Work item: Reproduce all records verbatim.

Recorded data:
Start of Block

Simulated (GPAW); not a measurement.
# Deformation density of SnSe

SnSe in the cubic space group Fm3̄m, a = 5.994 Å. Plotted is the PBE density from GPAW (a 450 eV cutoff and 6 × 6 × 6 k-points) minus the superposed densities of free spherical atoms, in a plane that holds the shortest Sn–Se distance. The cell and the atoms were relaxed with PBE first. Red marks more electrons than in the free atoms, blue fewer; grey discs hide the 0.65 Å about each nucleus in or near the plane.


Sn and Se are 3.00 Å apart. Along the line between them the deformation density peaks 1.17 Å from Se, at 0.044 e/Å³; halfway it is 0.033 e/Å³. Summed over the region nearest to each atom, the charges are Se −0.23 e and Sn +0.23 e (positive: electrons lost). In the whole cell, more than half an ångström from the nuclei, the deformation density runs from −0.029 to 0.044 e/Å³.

End of Block

Answer box:
Simulated (GPAW); not a measurement.
# Deformation density of SnSe

SnSe in the cubic space group Fm3̄m, a = 5.994 Å. Plotted is the PBE density from GPAW (a 450 eV cutoff and 6 × 6 × 6 k-points) minus the superposed densities of free spherical atoms, in a plane that holds the shortest Sn–Se distance. The cell and the atoms were relaxed with PBE first. Red marks more electrons than in the free atoms, blue fewer; grey discs hide the 0.65 Å about each nucleus in or near the plane.


Sn and Se are 3.00 Å apart. Along the line between them the deformation density peaks 1.17 Å from Se, at 0.044 e/Å³; halfway it is 0.033 e/Å³. Summed over the region nearest to each atom, the charges are Se −0.23 e and Sn +0.23 e (positive: electrons lost). In the whole cell, more than half an ångström from the nuclei, the deformation density runs from −0.029 to 0.044 e/Å³.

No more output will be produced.